### WORK REQUEST
Please repeat the records below exactly, from the first line through the line containing "Unless said otherwise, spin-orbit", and nothing more.

##### INPUT DATA

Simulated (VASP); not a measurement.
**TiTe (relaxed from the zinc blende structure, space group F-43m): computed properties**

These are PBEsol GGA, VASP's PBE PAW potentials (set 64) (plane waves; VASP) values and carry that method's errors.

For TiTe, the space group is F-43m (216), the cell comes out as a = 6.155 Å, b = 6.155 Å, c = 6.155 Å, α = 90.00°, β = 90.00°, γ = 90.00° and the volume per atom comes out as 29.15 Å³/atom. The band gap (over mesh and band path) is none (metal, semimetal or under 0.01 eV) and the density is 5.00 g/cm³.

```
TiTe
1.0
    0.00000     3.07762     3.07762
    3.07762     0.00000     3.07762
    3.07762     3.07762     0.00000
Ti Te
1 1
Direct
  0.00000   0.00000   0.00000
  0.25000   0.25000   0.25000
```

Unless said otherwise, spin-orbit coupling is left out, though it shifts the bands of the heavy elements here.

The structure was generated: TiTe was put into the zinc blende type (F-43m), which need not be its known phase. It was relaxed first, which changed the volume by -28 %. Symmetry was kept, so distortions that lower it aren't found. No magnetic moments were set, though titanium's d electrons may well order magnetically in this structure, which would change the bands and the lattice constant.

##########

### EXERCISE ANSWER
Simulated (VASP); not a measurement.
**TiTe (relaxed from the zinc blende structure, space group F-43m): computed properties**

These are PBEsol GGA, VASP's PBE PAW potentials (set 64) (plane waves; VASP) values and carry that method's errors.

For TiTe, the space group is F-43m (216), the cell comes out as a = 6.155 Å, b = 6.155 Å, c = 6.155 Å, α = 90.00°, β = 90.00°, γ = 90.00° and the volume per atom comes out as 29.15 Å³/atom. The band gap (over mesh and band path) is none (metal, semimetal or under 0.01 eV) and the density is 5.00 g/cm³.

```
TiTe
1.0
    0.00000     3.07762     3.07762
    3.07762     0.00000     3.07762
    3.07762     3.07762     0.00000
Ti Te
1 1
Direct
  0.00000   0.00000   0.00000
  0.25000   0.25000   0.25000
```

Unless said otherwise, spin-orbit coupling is left out, though it shifts the bands of the heavy elements here.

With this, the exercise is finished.